Repeat the lines from the line with "Model calculation of" to the line with "(θ (°), log₁₀" in the listing below, keeping both end lines and adding nothing.

--- PROVIDED DATA Enclosed Below ---

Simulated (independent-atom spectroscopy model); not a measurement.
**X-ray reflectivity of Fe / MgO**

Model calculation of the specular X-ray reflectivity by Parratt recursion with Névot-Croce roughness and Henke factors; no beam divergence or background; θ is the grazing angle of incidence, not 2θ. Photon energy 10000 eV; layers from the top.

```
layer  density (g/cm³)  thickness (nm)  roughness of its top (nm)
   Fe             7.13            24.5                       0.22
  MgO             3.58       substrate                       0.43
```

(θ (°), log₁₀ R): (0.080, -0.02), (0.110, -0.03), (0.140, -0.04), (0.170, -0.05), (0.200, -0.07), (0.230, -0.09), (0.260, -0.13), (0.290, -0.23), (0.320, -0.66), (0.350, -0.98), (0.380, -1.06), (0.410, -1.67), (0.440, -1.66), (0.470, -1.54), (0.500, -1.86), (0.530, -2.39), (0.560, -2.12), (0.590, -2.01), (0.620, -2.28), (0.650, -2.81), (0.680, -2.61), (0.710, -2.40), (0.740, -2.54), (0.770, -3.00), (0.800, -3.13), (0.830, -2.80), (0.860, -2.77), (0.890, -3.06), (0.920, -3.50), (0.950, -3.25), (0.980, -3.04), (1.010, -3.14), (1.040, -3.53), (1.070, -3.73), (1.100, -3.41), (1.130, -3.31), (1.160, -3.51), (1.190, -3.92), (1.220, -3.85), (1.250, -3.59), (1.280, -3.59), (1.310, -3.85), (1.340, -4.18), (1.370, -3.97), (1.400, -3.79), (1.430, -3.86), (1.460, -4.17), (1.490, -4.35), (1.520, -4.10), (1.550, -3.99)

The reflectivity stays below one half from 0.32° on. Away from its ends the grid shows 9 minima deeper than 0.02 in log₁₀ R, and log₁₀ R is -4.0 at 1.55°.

--- End of Enclosed PROVIDED DATA ---

» **WRITTEN SOLUTION**:
Model calculation of the specular X-ray reflectivity by Parratt recursion with Névot-Croce roughness and Henke factors; no beam divergence or background; θ is the grazing angle of incidence, not 2θ. Photon energy 10000 eV; layers from the top.

```
layer  density (g/cm³)  thickness (nm)  roughness of its top (nm)
   Fe             7.13            24.5                       0.22
  MgO             3.58       substrate                       0.43
```

(θ (°), log₁₀ R): (0.080, -0.02), (0.110, -0.03), (0.140, -0.04), (0.170, -0.05), (0.200, -0.07), (0.230, -0.09), (0.260, -0.13), (0.290, -0.23), (0.320, -0.66), (0.350, -0.98), (0.380, -1.06), (0.410, -1.67), (0.440, -1.66), (0.470, -1.54), (0.500, -1.86), (0.530, -2.39), (0.560, -2.12), (0.590, -2.01), (0.620, -2.28), (0.650, -2.81), (0.680, -2.61), (0.710, -2.40), (0.740, -2.54), (0.770, -3.00), (0.800, -3.13), (0.830, -2.80), (0.860, -2.77), (0.890, -3.06), (0.920, -3.50), (0.950, -3.25), (0.980, -3.04), (1.010, -3.14), (1.040, -3.53), (1.070, -3.73), (1.100, -3.41), (1.130, -3.31), (1.160, -3.51), (1.190, -3.92), (1.220, -3.85), (1.250, -3.59), (1.280, -3.59), (1.310, -3.85), (1.340, -4.18), (1.370, -3.97), (1.400, -3.79), (1.430, -3.86), (1.460, -4.17), (1.490, -4.35), (1.520, -4.10), (1.550, -3.99)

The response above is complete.